_TASK ITEM_: Verbatim, and with nothing else, reproduce the data below from its first line through the line containing "Where an edge".

DATASET ENTRIES Block Start

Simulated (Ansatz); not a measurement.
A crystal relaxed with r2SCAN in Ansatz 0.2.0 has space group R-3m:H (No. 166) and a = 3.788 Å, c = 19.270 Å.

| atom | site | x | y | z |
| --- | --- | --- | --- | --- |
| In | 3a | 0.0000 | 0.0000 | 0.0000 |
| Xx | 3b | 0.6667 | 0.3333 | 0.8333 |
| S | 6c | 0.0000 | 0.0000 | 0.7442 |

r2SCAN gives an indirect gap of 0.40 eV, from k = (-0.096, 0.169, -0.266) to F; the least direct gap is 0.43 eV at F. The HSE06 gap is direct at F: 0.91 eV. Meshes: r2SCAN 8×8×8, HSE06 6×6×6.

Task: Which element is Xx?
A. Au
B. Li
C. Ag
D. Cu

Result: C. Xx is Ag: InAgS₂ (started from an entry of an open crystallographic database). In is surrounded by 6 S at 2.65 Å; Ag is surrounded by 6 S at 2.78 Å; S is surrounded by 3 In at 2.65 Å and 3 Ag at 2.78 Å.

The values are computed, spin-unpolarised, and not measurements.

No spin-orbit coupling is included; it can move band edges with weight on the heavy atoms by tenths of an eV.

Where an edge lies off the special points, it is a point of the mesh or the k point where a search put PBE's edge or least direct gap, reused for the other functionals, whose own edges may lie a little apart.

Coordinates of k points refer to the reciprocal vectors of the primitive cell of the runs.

DATASET ENTRIES Block End

_RESULT_:
Simulated (Ansatz); not a measurement.
A crystal relaxed with r2SCAN in Ansatz 0.2.0 has space group R-3m:H (No. 166) and a = 3.788 Å, c = 19.270 Å.

| atom | site | x | y | z |
| --- | --- | --- | --- | --- |
| In | 3a | 0.0000 | 0.0000 | 0.0000 |
| Xx | 3b | 0.6667 | 0.3333 | 0.8333 |
| S | 6c | 0.0000 | 0.0000 | 0.7442 |

r2SCAN gives an indirect gap of 0.40 eV, from k = (-0.096, 0.169, -0.266) to F; the least direct gap is 0.43 eV at F. The HSE06 gap is direct at F: 0.91 eV. Meshes: r2SCAN 8×8×8, HSE06 6×6×6.

Task: Which element is Xx?
A. Au
B. Li
C. Ag
D. Cu

Result: C. Xx is Ag: InAgS₂ (started from an entry of an open crystallographic database). In is surrounded by 6 S at 2.65 Å; Ag is surrounded by 6 S at 2.78 Å; S is surrounded by 3 In at 2.65 Å and 3 Ag at 2.78 Å.

The values are computed, spin-unpolarised, and not measurements.

No spin-orbit coupling is included; it can move band edges with weight on the heavy atoms by tenths of an eV.

Where an edge lies off the special points, it is a point of the mesh or the k point where a search put PBE's edge or least direct gap, reused for the other functionals, whose own edges may lie a little apart.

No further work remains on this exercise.